+--

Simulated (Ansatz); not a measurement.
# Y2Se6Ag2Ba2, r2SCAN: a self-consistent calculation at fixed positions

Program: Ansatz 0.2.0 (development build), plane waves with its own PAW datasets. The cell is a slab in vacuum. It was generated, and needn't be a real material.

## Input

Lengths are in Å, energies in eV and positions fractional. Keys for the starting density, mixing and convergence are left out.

+--

◆ **ACTIVITY**:
Extract the full set of entries word for word.

◆ **WORKED SOLUTION**:
Simulated (Ansatz); not a measurement.
# Y2Se6Ag2Ba2, r2SCAN: a self-consistent calculation at fixed positions

Program: Ansatz 0.2.0 (development build), plane waves with its own PAW datasets. The cell is a slab in vacuum. It was generated, and needn't be a real material.

## Input

Lengths are in Å, energies in eV and positions fractional. Keys for the starting density, mixing and convergence are left out.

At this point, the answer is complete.